'''
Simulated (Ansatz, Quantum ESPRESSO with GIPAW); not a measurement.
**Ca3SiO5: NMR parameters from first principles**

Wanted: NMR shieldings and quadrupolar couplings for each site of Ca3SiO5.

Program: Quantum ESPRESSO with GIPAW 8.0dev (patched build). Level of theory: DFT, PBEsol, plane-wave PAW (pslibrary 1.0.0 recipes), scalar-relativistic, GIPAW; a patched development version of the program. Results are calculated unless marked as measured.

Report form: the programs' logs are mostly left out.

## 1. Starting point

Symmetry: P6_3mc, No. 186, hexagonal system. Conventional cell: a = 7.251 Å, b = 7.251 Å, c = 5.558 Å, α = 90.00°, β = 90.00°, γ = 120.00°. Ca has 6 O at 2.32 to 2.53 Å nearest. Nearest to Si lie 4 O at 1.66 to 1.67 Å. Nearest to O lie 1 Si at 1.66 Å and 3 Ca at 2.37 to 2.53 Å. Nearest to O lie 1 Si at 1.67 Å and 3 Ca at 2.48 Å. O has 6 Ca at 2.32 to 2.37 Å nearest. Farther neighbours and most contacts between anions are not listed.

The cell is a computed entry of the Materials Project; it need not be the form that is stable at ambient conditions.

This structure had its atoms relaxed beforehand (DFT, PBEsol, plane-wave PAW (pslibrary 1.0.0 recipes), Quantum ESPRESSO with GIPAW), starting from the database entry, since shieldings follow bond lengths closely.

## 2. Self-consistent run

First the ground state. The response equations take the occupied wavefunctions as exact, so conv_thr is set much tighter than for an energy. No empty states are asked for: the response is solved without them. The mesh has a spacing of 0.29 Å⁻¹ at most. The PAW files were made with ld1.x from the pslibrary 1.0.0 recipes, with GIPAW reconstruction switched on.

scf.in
'''

• _Assigned task_:
Write out exactly, please, the lines beginning at the start of the material and ending with the line that holds "Wanted: NMR shieldings", both included.

• _Response box_:
Simulated (Ansatz, Quantum ESPRESSO with GIPAW); not a measurement.
**Ca3SiO5: NMR parameters from first principles**

Wanted: NMR shieldings and quadrupolar couplings for each site of Ca3SiO5.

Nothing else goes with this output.